────────────────────

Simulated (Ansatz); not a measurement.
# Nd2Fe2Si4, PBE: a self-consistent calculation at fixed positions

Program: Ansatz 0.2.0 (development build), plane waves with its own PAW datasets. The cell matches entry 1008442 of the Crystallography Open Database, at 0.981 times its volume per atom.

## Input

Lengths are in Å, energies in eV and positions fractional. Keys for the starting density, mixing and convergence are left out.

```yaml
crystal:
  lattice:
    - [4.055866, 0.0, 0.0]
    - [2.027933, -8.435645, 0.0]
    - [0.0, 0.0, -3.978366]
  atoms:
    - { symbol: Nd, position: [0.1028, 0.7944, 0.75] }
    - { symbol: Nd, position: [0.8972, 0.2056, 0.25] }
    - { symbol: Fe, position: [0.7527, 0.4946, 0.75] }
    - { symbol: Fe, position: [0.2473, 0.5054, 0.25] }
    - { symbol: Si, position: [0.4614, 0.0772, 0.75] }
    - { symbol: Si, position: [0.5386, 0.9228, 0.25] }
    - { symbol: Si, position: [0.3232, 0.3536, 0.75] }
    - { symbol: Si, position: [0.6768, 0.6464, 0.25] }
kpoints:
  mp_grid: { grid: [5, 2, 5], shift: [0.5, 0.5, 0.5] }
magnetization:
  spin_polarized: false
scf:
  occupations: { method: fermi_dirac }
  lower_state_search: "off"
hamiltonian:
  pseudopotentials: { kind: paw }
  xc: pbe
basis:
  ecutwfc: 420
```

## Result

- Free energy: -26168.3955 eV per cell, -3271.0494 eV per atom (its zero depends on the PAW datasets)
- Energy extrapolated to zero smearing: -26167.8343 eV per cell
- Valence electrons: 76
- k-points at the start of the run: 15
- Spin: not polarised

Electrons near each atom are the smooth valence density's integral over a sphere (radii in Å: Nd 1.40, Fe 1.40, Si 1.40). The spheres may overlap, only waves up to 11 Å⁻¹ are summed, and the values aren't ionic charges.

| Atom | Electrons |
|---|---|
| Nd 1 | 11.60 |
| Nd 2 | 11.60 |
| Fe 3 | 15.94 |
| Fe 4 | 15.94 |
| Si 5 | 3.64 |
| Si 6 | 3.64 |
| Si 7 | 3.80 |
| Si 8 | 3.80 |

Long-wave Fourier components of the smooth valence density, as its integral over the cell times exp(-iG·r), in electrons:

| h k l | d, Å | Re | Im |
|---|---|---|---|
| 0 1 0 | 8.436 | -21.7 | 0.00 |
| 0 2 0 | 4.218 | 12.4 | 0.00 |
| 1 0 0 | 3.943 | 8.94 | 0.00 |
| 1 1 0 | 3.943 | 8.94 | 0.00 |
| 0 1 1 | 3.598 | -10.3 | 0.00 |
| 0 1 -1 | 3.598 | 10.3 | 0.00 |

────────────────────

● Activity
The entries above hold a line with "Si 5 | 3.64 |" and a later line with "-10.3 | 0.00 |". Write out exactly those lines and all lines between, nothing more.

● Answer section
| Si 5 | 3.64 |
| Si 6 | 3.64 |
| Si 7 | 3.80 |
| Si 8 | 3.80 |

Long-wave Fourier components of the smooth valence density, as its integral over the cell times exp(-iG·r), in electrons:

| h k l | d, Å | Re | Im |
|---|---|---|---|
| 0 1 0 | 8.436 | -21.7 | 0.00 |
| 0 2 0 | 4.218 | 12.4 | 0.00 |
| 1 0 0 | 3.943 | 8.94 | 0.00 |
| 1 1 0 | 3.943 | 8.94 | 0.00 |
| 0 1 1 | 3.598 | -10.3 | 0.00 |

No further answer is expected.